**WORK INSTRUCTION**.
Exactly reproduce the data from its first line through the line with "HfN on GaN**", leaving out every line after it.

==========
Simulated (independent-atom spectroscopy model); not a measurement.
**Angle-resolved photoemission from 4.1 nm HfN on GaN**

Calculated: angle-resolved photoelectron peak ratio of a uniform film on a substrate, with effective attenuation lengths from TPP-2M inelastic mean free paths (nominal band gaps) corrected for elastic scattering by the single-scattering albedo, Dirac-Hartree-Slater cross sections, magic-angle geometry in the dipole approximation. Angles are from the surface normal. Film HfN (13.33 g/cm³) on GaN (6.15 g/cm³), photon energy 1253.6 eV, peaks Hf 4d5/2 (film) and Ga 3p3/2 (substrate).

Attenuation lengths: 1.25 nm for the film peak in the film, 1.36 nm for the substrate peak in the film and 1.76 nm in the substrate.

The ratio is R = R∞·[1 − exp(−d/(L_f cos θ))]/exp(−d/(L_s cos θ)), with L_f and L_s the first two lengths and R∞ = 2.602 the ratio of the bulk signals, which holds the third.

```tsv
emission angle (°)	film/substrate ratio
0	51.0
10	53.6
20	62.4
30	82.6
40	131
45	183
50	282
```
==========

**YOUR RESPONSE**.
Simulated (independent-atom spectroscopy model); not a measurement.
**Angle-resolved photoemission from 4.1 nm HfN on GaN**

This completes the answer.